Activity =
Give every line of the records exactly, please, from the first up to and including the one containing "Quantum ESPRESSO 7.5;".

Records supplied =
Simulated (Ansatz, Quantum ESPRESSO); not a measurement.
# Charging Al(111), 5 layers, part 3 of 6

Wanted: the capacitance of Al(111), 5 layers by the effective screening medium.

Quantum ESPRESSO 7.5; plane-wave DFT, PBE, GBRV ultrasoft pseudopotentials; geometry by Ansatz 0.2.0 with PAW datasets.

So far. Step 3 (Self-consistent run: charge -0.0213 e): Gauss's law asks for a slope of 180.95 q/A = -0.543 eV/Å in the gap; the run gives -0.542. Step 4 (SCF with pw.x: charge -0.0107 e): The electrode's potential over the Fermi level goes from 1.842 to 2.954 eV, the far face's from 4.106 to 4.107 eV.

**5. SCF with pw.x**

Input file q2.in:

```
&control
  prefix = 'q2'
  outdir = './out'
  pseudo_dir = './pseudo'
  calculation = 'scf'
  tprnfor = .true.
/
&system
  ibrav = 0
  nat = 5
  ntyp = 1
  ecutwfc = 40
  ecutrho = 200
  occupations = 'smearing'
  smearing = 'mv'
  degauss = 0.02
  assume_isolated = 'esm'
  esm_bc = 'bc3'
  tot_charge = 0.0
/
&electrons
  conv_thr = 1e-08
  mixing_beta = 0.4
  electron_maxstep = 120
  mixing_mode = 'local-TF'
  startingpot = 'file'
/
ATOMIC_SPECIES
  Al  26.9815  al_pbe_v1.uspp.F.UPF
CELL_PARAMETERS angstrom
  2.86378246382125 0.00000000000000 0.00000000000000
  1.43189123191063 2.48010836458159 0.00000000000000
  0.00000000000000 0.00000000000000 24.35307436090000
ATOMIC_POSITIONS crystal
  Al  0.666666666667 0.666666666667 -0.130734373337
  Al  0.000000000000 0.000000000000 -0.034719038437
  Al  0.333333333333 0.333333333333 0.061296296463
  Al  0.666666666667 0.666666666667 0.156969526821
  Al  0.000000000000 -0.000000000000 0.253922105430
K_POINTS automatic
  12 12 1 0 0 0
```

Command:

Task solution =
Simulated (Ansatz, Quantum ESPRESSO); not a measurement.
# Charging Al(111), 5 layers, part 3 of 6

Wanted: the capacitance of Al(111), 5 layers by the effective screening medium.

Quantum ESPRESSO 7.5; plane-wave DFT, PBE, GBRV ultrasoft pseudopotentials; geometry by Ansatz 0.2.0 with PAW datasets.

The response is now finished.